▸ **Work order**
Please output exactly the part of the records below that opens with the line containing "0.6667 | 0.5000 |" and closes with the line containing "Point group 6/mmm, 3", both lines included, and nothing else.

▸ **Dataset**
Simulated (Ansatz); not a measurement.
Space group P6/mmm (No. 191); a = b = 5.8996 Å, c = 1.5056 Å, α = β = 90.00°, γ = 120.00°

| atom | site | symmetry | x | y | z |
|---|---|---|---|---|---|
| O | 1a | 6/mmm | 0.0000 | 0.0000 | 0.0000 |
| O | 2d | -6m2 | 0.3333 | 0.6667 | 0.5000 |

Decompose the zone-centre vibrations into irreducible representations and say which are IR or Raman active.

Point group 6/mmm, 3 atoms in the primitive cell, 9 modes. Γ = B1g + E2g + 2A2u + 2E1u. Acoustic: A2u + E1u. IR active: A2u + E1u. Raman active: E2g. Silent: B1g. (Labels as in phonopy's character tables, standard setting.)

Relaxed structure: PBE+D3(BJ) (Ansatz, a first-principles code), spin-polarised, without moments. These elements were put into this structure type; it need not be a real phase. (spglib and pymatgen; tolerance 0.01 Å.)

▸ **Answer section**
| O | 2d | -6m2 | 0.3333 | 0.6667 | 0.5000 |

Decompose the zone-centre vibrations into irreducible representations and say which are IR or Raman active.

Point group 6/mmm, 3 atoms in the primitive cell, 9 modes. Γ = B1g + E2g + 2A2u + 2E1u. Acoustic: A2u + E1u. IR active: A2u + E1u. Raman active: E2g. Silent: B1g. (Labels as in phonopy's character tables, standard setting.)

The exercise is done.